## Work task:
Your task is to repeat the entries exactly from their first line through the line with "Task: Roughly how", and to stop there.

## Extracted material:
+ + +

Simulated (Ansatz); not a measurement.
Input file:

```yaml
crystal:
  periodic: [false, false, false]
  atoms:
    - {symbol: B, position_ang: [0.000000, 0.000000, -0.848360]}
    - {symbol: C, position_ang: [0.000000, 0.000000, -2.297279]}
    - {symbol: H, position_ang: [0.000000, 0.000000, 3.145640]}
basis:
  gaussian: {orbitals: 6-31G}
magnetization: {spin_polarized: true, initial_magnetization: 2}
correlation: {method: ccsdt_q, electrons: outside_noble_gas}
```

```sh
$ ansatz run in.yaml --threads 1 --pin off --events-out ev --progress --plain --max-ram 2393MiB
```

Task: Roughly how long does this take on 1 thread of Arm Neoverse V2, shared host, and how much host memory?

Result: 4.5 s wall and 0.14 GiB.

+ + +

## Your response:
Simulated (Ansatz); not a measurement.
Input file:

```yaml
crystal:
  periodic: [false, false, false]
  atoms:
    - {symbol: B, position_ang: [0.000000, 0.000000, -0.848360]}
    - {symbol: C, position_ang: [0.000000, 0.000000, -2.297279]}
    - {symbol: H, position_ang: [0.000000, 0.000000, 3.145640]}
basis:
  gaussian: {orbitals: 6-31G}
magnetization: {spin_polarized: true, initial_magnetization: 2}
correlation: {method: ccsdt_q, electrons: outside_noble_gas}
```

```sh
$ ansatz run in.yaml --threads 1 --pin off --events-out ev --progress --plain --max-ram 2393MiB
```

Task: Roughly how long does this take on 1 thread of Arm Neoverse V2, shared host, and how much host memory?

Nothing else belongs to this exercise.